Work order: Copy each entry below exactly as it appears.

-------- Information supplied --------

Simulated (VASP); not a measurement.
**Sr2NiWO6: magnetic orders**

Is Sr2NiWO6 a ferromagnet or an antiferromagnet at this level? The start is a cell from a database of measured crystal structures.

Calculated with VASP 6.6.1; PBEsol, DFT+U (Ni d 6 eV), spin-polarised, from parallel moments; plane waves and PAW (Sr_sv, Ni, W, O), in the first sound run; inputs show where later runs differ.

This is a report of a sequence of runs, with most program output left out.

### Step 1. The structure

--------

Answer section:
Simulated (VASP); not a measurement.
**Sr2NiWO6: magnetic orders**

Is Sr2NiWO6 a ferromagnet or an antiferromagnet at this level? The start is a cell from a database of measured crystal structures.

Calculated with VASP 6.6.1; PBEsol, DFT+U (Ni d 6 eV), spin-polarised, from parallel moments; plane waves and PAW (Sr_sv, Ni, W, O), in the first sound run; inputs show where later runs differ.

This is a report of a sequence of runs, with most program output left out.

### Step 1. The structure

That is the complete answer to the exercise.